Start of Extracted material

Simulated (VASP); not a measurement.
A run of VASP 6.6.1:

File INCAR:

End of Extracted material

_Assignment_
Retype the material precisely, leaving out no line.

_Task response_
Simulated (VASP); not a measurement.
A run of VASP 6.6.1:

File INCAR:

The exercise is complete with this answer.